• **DATASET ENTRIES**:
......

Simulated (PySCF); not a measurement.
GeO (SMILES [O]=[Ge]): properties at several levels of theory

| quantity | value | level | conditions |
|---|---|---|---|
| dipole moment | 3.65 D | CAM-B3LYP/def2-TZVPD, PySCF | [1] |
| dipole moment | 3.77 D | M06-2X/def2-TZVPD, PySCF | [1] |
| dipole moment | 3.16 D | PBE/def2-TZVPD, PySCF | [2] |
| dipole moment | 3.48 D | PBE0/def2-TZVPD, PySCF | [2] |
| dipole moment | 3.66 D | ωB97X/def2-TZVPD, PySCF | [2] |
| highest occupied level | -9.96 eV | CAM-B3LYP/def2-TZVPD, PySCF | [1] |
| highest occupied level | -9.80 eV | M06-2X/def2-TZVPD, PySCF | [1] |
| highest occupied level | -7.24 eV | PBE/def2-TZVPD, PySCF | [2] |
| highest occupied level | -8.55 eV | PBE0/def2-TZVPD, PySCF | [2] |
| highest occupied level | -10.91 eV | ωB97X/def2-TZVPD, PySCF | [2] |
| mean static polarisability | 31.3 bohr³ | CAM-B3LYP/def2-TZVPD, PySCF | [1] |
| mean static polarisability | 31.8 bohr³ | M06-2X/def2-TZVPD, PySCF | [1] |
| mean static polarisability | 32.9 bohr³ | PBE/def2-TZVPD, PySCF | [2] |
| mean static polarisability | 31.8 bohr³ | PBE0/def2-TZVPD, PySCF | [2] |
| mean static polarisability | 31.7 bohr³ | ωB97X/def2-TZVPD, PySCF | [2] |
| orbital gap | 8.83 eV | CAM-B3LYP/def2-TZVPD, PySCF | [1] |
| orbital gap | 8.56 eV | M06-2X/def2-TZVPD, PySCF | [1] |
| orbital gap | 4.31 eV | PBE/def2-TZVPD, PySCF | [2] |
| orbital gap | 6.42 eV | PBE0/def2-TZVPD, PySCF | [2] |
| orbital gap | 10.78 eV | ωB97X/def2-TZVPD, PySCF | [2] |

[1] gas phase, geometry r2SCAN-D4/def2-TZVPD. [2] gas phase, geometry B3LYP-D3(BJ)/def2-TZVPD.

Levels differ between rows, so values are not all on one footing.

......

Through the line that holds "D | PBE/def2-TZVPD, PySCF | [2] |", repeat the material above exactly, starting at its first line.

• **WRITTEN ANSWER**:
Simulated (PySCF); not a measurement.
GeO (SMILES [O]=[Ge]): properties at several levels of theory

| quantity | value | level | conditions |
|---|---|---|---|
| dipole moment | 3.65 D | CAM-B3LYP/def2-TZVPD, PySCF | [1] |
| dipole moment | 3.77 D | M06-2X/def2-TZVPD, PySCF | [1] |
| dipole moment | 3.16 D | PBE/def2-TZVPD, PySCF | [2] |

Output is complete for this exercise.